SOURCE MATERIAL START

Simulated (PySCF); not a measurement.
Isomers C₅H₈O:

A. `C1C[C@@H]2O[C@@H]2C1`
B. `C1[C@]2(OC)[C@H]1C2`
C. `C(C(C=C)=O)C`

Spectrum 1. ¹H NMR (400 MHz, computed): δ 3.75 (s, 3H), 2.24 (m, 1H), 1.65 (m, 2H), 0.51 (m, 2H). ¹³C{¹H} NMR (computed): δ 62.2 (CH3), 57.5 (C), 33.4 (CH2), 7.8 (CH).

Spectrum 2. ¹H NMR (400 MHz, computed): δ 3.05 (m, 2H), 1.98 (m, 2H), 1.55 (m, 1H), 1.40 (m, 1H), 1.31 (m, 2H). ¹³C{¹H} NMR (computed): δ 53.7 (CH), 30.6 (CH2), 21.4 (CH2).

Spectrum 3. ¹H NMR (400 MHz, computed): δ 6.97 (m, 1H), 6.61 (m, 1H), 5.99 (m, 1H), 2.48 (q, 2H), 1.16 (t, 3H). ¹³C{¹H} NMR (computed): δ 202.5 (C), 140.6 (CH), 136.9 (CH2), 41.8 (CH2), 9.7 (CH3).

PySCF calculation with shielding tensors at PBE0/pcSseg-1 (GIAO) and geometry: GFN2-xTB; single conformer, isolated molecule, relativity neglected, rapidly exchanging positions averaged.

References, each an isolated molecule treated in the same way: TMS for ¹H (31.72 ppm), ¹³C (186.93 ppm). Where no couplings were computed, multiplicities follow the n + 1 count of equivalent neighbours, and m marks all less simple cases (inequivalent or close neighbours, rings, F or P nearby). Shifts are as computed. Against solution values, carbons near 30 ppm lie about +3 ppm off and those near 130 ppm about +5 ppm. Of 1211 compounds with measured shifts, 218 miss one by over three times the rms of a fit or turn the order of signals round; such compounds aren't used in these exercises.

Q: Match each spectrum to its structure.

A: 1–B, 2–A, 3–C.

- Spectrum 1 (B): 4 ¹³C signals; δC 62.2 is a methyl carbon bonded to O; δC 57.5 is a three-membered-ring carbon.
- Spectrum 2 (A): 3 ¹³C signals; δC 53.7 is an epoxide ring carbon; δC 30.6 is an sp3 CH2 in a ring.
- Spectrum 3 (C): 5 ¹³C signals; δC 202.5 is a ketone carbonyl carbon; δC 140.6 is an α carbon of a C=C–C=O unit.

SOURCE MATERIAL END

### BRIEF
Starting at the first line of the material above, reproduce each line exactly up to and including the line with "Spectrum 1. ¹H".

### PROBLEM SOLUTION
Simulated (PySCF); not a measurement.
Isomers C₅H₈O:

A. `C1C[C@@H]2O[C@@H]2C1`
B. `C1[C@]2(OC)[C@H]1C2`
C. `C(C(C=C)=O)C`

Spectrum 1. ¹H NMR (400 MHz, computed): δ 3.75 (s, 3H), 2.24 (m, 1H), 1.65 (m, 2H), 0.51 (m, 2H). ¹³C{¹H} NMR (computed): δ 62.2 (CH3), 57.5 (C), 33.4 (CH2), 7.8 (CH).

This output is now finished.